▸ WORK INSTRUCTION: Restate word for word the entries below, starting with the line with "System: CaO (Fm-3m, 2 atoms in the cell)." and continuing through the line with "The 7 runs differ". Include both of those lines and no others.

▸ RECORDS SHOWN:
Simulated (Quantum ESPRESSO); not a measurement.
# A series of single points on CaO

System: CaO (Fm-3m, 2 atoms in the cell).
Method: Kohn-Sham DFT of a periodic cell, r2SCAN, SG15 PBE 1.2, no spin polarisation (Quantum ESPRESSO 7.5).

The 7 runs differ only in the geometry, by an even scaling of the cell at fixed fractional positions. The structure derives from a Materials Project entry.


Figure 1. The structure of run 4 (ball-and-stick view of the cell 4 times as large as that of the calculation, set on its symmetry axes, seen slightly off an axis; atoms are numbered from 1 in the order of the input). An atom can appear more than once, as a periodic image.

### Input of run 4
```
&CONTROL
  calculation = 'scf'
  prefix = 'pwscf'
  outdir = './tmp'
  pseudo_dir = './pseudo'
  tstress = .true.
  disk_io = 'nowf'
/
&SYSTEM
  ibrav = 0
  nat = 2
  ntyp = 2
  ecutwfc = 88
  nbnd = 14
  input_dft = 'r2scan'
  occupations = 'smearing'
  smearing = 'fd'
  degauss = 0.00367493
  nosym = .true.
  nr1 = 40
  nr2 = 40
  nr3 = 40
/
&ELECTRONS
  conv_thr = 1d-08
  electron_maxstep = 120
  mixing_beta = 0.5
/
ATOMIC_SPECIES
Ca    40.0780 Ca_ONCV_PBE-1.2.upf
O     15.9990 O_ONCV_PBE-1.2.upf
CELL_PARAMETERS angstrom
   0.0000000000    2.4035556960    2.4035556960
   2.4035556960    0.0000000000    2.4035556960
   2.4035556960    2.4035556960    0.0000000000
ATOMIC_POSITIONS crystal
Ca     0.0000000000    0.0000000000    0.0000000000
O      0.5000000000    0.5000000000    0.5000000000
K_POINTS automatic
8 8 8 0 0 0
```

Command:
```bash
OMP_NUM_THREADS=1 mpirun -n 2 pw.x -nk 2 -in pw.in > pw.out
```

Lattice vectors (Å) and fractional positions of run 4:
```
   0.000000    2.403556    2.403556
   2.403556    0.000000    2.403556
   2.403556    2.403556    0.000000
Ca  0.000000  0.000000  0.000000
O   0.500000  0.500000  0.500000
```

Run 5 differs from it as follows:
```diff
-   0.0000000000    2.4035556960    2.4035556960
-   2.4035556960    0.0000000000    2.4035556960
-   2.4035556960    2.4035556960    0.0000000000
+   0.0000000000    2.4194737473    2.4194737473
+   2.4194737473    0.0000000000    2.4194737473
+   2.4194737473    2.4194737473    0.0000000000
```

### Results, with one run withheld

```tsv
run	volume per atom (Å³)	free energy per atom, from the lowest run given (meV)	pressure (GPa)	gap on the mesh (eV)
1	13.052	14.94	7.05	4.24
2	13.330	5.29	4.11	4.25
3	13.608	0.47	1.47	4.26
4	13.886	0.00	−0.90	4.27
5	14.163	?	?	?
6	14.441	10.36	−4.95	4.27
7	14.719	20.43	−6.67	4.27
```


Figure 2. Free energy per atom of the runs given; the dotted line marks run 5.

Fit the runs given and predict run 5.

▸ EXERCISE RESPONSE:
System: CaO (Fm-3m, 2 atoms in the cell).
Method: Kohn-Sham DFT of a periodic cell, r2SCAN, SG15 PBE 1.2, no spin polarisation (Quantum ESPRESSO 7.5).

The 7 runs differ only in the geometry, by an even scaling of the cell at fixed fractional positions. The structure derives from a Materials Project entry.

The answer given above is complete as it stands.